>>>>
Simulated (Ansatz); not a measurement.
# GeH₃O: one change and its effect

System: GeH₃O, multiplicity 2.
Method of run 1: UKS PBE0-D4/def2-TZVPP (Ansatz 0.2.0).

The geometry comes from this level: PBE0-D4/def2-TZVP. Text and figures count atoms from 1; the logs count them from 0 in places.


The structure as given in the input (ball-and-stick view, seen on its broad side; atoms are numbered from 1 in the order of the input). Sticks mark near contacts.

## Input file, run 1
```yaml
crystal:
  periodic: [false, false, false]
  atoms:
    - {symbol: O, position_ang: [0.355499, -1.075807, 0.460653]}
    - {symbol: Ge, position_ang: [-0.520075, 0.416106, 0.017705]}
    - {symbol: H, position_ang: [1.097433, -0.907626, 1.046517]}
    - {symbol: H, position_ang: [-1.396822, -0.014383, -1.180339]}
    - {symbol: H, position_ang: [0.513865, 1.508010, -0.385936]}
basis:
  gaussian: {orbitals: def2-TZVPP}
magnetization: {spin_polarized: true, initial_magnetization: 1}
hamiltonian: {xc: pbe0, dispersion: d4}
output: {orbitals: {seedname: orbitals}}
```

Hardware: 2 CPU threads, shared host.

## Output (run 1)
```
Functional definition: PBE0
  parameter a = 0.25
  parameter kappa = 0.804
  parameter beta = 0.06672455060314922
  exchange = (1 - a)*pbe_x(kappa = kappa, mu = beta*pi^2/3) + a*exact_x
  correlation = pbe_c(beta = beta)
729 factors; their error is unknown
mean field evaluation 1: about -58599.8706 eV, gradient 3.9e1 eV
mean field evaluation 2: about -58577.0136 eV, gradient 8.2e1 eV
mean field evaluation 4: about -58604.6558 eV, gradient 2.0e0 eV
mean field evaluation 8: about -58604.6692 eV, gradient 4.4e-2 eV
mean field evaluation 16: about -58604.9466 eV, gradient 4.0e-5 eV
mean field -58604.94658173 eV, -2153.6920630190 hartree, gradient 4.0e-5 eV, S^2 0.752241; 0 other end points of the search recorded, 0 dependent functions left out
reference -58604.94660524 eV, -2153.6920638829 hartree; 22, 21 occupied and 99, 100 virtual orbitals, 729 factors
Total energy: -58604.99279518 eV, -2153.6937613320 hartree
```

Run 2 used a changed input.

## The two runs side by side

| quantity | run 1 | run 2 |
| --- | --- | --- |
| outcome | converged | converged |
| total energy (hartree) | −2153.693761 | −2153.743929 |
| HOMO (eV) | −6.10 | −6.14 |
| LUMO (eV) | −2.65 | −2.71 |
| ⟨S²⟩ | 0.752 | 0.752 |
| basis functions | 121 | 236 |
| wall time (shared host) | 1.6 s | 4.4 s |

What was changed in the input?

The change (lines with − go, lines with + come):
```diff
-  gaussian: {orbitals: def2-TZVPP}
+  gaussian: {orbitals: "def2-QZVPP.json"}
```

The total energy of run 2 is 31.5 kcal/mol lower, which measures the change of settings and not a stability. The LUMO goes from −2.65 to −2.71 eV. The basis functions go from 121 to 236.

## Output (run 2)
<<<<

## REQUIREMENT:
Go through the data above from its first line and copy each line exactly, stopping once the line with "The geometry comes" has been copied.

## RESPONSE:
Simulated (Ansatz); not a measurement.
# GeH₃O: one change and its effect

System: GeH₃O, multiplicity 2.
Method of run 1: UKS PBE0-D4/def2-TZVPP (Ansatz 0.2.0).

The geometry comes from this level: PBE0-D4/def2-TZVP. Text and figures count atoms from 1; the logs count them from 0 in places.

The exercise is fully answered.